#### [Work order]
Each record below should be repeated precisely as written.

····················
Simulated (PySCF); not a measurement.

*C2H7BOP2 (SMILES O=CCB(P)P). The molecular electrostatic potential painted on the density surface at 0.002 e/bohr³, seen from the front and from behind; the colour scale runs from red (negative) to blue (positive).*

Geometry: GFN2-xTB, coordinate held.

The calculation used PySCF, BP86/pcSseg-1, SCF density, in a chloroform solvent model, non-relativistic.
····················

#### [Response box]
Simulated (PySCF); not a measurement.

*C2H7BOP2 (SMILES O=CCB(P)P). The molecular electrostatic potential painted on the density surface at 0.002 e/bohr³, seen from the front and from behind; the colour scale runs from red (negative) to blue (positive).*

Geometry: GFN2-xTB, coordinate held.

The calculation used PySCF, BP86/pcSseg-1, SCF density, in a chloroform solvent model, non-relativistic.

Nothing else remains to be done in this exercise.